• [Action item] Word for word, print the entries that follow.

┌──
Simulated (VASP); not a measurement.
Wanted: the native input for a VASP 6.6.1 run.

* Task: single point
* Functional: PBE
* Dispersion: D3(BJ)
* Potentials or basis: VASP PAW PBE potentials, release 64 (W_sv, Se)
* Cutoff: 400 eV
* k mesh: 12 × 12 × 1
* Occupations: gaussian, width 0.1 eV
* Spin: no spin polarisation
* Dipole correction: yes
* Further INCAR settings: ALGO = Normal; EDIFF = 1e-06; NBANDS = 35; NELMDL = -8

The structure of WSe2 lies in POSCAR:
└──

• [Exercise result]
Simulated (VASP); not a measurement.
Wanted: the native input for a VASP 6.6.1 run.

* Task: single point
* Functional: PBE
* Dispersion: D3(BJ)
* Potentials or basis: VASP PAW PBE potentials, release 64 (W_sv, Se)
* Cutoff: 400 eV
* k mesh: 12 × 12 × 1
* Occupations: gaussian, width 0.1 eV
* Spin: no spin polarisation
* Dipole correction: yes
* Further INCAR settings: ALGO = Normal; EDIFF = 1e-06; NBANDS = 35; NELMDL = -8

The structure of WSe2 lies in POSCAR:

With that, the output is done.